#### ACTION ITEM
Repeat the lines of the data exactly, from the first one through the one that contains "Answer: Over 18".

******************************

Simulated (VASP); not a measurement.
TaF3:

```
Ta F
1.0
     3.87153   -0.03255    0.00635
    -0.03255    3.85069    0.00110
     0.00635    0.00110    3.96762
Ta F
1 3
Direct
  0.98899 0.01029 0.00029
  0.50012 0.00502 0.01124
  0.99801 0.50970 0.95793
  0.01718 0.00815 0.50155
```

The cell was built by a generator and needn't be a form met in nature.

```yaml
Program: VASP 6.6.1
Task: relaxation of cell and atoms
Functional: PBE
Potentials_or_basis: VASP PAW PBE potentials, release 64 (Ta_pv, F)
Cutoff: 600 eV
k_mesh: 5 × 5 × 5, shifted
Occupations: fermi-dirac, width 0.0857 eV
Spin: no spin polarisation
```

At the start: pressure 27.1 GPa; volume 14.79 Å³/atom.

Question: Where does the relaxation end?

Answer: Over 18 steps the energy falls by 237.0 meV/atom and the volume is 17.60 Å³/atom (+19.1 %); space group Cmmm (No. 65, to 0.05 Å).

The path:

******************************

#### TASK ANSWER
Simulated (VASP); not a measurement.
TaF3:

```
Ta F
1.0
     3.87153   -0.03255    0.00635
    -0.03255    3.85069    0.00110
     0.00635    0.00110    3.96762
Ta F
1 3
Direct
  0.98899 0.01029 0.00029
  0.50012 0.00502 0.01124
  0.99801 0.50970 0.95793
  0.01718 0.00815 0.50155
```

The cell was built by a generator and needn't be a form met in nature.

```yaml
Program: VASP 6.6.1
Task: relaxation of cell and atoms
Functional: PBE
Potentials_or_basis: VASP PAW PBE potentials, release 64 (Ta_pv, F)
Cutoff: 600 eV
k_mesh: 5 × 5 × 5, shifted
Occupations: fermi-dirac, width 0.0857 eV
Spin: no spin polarisation
```

At the start: pressure 27.1 GPa; volume 14.79 Å³/atom.

Question: Where does the relaxation end?

Answer: Over 18 steps the energy falls by 237.0 meV/atom and the volume is 17.60 Å³/atom (+19.1 %); space group Cmmm (No. 65, to 0.05 Å).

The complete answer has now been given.